Quote only the lines from the top of the listing below down to and including the line with "A stack in vacuum: 3".

• **SUPPLIED INFORMATION**:
● ● ● ● ●
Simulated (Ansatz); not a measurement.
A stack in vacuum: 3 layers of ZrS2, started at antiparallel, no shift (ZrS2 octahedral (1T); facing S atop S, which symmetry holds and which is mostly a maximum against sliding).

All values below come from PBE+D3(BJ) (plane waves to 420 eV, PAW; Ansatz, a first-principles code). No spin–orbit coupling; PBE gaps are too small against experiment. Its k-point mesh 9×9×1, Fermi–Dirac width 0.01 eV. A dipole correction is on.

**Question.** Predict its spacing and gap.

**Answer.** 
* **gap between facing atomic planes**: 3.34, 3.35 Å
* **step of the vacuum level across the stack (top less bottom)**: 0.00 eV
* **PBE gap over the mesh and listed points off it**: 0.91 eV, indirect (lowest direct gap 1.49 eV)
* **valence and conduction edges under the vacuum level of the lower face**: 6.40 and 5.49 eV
● ● ● ● ●

• **TASK RESPONSE**:
Simulated (Ansatz); not a measurement.
A stack in vacuum: 3 layers of ZrS2, started at antiparallel, no shift (ZrS2 octahedral (1T); facing S atop S, which symmetry holds and which is mostly a maximum against sliding).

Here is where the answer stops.